- WORK ORDER:
Repeat the entries below exactly. Begin with the first line and end with the line that contains "Input for VASP".

——

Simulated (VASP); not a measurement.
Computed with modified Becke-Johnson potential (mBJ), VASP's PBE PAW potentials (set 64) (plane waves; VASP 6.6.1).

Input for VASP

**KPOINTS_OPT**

——

- RESPONSE:
Simulated (VASP); not a measurement.
Computed with modified Becke-Johnson potential (mBJ), VASP's PBE PAW potentials (set 64) (plane waves; VASP 6.6.1).

Input for VASP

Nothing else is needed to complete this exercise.